WORK TASK »
Below are records to be output exactly, every one of them.

EXTRACTED ENTRIES »
'''

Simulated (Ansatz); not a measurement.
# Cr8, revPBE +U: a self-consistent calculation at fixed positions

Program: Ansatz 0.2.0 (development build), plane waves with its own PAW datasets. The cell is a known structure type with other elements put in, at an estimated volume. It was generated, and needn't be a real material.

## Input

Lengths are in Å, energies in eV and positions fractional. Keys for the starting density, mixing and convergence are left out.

'''

ANSWER SECTION »
Simulated (Ansatz); not a measurement.
# Cr8, revPBE +U: a self-consistent calculation at fixed positions

Program: Ansatz 0.2.0 (development build), plane waves with its own PAW datasets. The cell is a known structure type with other elements put in, at an estimated volume. It was generated, and needn't be a real material.

## Input

Lengths are in Å, energies in eV and positions fractional. Keys for the starting density, mixing and convergence are left out.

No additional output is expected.